▸ Requirement: Every line below should be set down exactly as it appears.

▸ Information given:
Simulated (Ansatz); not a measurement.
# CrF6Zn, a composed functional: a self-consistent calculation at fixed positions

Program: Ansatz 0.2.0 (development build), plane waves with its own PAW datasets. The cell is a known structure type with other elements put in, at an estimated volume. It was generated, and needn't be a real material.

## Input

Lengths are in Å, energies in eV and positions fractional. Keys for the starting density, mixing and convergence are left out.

▸ Written reply:
Simulated (Ansatz); not a measurement.
# CrF6Zn, a composed functional: a self-consistent calculation at fixed positions

Program: Ansatz 0.2.0 (development build), plane waves with its own PAW datasets. The cell is a known structure type with other elements put in, at an estimated volume. It was generated, and needn't be a real material.

## Input

Lengths are in Å, energies in eV and positions fractional. Keys for the starting density, mixing and convergence are left out.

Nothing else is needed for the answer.